● **Task item**
Nothing may be left out, so copy every entry exactly.

***** Given records *****

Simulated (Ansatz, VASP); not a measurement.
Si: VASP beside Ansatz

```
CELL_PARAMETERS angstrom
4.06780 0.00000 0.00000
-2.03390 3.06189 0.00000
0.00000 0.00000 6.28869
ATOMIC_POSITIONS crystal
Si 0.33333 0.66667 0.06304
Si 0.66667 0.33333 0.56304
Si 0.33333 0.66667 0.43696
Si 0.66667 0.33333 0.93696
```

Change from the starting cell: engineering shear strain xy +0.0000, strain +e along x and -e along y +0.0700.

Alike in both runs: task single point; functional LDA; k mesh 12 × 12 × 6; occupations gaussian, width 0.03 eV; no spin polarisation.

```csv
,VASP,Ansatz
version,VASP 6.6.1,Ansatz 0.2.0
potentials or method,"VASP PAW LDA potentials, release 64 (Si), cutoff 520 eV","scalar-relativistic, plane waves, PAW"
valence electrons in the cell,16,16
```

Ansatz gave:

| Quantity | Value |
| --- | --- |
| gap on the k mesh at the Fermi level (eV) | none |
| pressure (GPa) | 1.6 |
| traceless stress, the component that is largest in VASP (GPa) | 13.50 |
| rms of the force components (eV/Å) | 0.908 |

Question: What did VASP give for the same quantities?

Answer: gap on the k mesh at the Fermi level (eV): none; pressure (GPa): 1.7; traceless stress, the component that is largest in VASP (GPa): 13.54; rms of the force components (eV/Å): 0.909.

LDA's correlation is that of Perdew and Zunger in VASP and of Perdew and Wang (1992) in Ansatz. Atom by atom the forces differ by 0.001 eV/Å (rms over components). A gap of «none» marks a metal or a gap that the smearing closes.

*****

● **Exercise response**
Simulated (Ansatz, VASP); not a measurement.
Si: VASP beside Ansatz

```
CELL_PARAMETERS angstrom
4.06780 0.00000 0.00000
-2.03390 3.06189 0.00000
0.00000 0.00000 6.28869
ATOMIC_POSITIONS crystal
Si 0.33333 0.66667 0.06304
Si 0.66667 0.33333 0.56304
Si 0.33333 0.66667 0.43696
Si 0.66667 0.33333 0.93696
```

Change from the starting cell: engineering shear strain xy +0.0000, strain +e along x and -e along y +0.0700.

Alike in both runs: task single point; functional LDA; k mesh 12 × 12 × 6; occupations gaussian, width 0.03 eV; no spin polarisation.

```csv
,VASP,Ansatz
version,VASP 6.6.1,Ansatz 0.2.0
potentials or method,"VASP PAW LDA potentials, release 64 (Si), cutoff 520 eV","scalar-relativistic, plane waves, PAW"
valence electrons in the cell,16,16
```

Ansatz gave:

| Quantity | Value |
| --- | --- |
| gap on the k mesh at the Fermi level (eV) | none |
| pressure (GPa) | 1.6 |
| traceless stress, the component that is largest in VASP (GPa) | 13.50 |
| rms of the force components (eV/Å) | 0.908 |

Question: What did VASP give for the same quantities?

Answer: gap on the k mesh at the Fermi level (eV): none; pressure (GPa): 1.7; traceless stress, the component that is largest in VASP (GPa): 13.54; rms of the force components (eV/Å): 0.909.

LDA's correlation is that of Perdew and Zunger in VASP and of Perdew and Wang (1992) in Ansatz. Atom by atom the forces differ by 0.001 eV/Å (rms over components). A gap of «none» marks a metal or a gap that the smearing closes.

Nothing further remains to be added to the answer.